TASK ITEM
Every record shown below should be duplicated exactly.

=== SUPPLIED INFORMATION ===

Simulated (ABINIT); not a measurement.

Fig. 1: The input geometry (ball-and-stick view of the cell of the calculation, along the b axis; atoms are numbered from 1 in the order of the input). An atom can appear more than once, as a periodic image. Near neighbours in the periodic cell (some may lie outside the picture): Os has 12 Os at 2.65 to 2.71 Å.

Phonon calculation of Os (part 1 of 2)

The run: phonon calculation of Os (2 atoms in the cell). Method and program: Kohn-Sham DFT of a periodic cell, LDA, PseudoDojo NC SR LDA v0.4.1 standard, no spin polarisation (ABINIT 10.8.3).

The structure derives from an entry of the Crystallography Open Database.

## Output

===

TASK SOLUTION
Simulated (ABINIT); not a measurement.

Fig. 1: The input geometry (ball-and-stick view of the cell of the calculation, along the b axis; atoms are numbered from 1 in the order of the input). An atom can appear more than once, as a periodic image. Near neighbours in the periodic cell (some may lie outside the picture): Os has 12 Os at 2.65 to 2.71 Å.

Phonon calculation of Os (part 1 of 2)

The run: phonon calculation of Os (2 atoms in the cell). Method and program: Kohn-Sham DFT of a periodic cell, LDA, PseudoDojo NC SR LDA v0.4.1 standard, no spin polarisation (ABINIT 10.8.3).

The structure derives from an entry of the Crystallography Open Database.

## Output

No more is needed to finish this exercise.